Top of DATA FOR ANALYSIS
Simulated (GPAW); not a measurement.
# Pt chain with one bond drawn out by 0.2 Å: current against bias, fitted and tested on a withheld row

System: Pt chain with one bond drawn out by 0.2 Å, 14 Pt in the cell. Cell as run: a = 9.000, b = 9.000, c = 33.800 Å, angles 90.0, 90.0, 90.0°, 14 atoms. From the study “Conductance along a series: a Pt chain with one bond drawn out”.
Bottom of DATA FOR ANALYSIS

BRIEF: Word for word, copy out the data.

WRITTEN ANSWER:
Simulated (GPAW); not a measurement.
# Pt chain with one bond drawn out by 0.2 Å: current against bias, fitted and tested on a withheld row

System: Pt chain with one bond drawn out by 0.2 Å, 14 Pt in the cell. Cell as run: a = 9.000, b = 9.000, c = 33.800 Å, angles 90.0, 90.0, 90.0°, 14 atoms. From the study “Conductance along a series: a Pt chain with one bond drawn out”.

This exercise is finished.